++++++++++
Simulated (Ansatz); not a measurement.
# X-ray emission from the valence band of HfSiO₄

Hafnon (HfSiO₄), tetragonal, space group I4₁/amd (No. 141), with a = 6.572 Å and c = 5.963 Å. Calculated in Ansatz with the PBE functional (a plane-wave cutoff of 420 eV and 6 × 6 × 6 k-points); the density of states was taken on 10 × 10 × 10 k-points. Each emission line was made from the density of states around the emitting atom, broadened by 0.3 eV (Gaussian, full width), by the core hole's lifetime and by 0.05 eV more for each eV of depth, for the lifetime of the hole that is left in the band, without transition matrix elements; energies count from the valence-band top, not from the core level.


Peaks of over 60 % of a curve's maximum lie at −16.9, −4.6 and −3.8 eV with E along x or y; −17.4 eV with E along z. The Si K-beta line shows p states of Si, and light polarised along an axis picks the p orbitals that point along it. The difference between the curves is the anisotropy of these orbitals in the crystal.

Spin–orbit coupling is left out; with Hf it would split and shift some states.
++++++++++

Set every line down again exactly. Begin with the first line of the entries and finish with the line containing "Peaks of over".

* [Answer area]
Simulated (Ansatz); not a measurement.
# X-ray emission from the valence band of HfSiO₄

Hafnon (HfSiO₄), tetragonal, space group I4₁/amd (No. 141), with a = 6.572 Å and c = 5.963 Å. Calculated in Ansatz with the PBE functional (a plane-wave cutoff of 420 eV and 6 × 6 × 6 k-points); the density of states was taken on 10 × 10 × 10 k-points. Each emission line was made from the density of states around the emitting atom, broadened by 0.3 eV (Gaussian, full width), by the core hole's lifetime and by 0.05 eV more for each eV of depth, for the lifetime of the hole that is left in the band, without transition matrix elements; energies count from the valence-band top, not from the core level.


Peaks of over 60 % of a curve's maximum lie at −16.9, −4.6 and −3.8 eV with E along x or y; −17.4 eV with E along z. The Si K-beta line shows p states of Si, and light polarised along an axis picks the p orbitals that point along it. The difference between the curves is the anisotropy of these orbitals in the crystal.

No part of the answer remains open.